◆ Data extract ◆
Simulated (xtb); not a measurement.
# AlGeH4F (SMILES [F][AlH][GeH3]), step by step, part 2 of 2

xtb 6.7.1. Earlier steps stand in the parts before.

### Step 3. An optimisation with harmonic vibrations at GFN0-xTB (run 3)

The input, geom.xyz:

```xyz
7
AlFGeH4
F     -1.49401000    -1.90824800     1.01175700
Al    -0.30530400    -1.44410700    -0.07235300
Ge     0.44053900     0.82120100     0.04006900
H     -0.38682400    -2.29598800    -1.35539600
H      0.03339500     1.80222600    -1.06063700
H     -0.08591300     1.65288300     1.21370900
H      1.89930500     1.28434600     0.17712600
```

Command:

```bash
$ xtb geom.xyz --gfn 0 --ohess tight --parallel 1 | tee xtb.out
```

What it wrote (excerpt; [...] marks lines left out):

◆ Exercise ◆
In full and exactly as written, reproduce the records above.

◆ Written response ◆
Simulated (xtb); not a measurement.
# AlGeH4F (SMILES [F][AlH][GeH3]), step by step, part 2 of 2

xtb 6.7.1. Earlier steps stand in the parts before.

### Step 3. An optimisation with harmonic vibrations at GFN0-xTB (run 3)

The input, geom.xyz:

```xyz
7
AlFGeH4
F     -1.49401000    -1.90824800     1.01175700
Al    -0.30530400    -1.44410700    -0.07235300
Ge     0.44053900     0.82120100     0.04006900
H     -0.38682400    -2.29598800    -1.35539600
H      0.03339500     1.80222600    -1.06063700
H     -0.08591300     1.65288300     1.21370900
H      1.89930500     1.28434600     0.17712600
```

Command:

```bash
$ xtb geom.xyz --gfn 0 --ohess tight --parallel 1 | tee xtb.out
```

What it wrote (excerpt; [...] marks lines left out):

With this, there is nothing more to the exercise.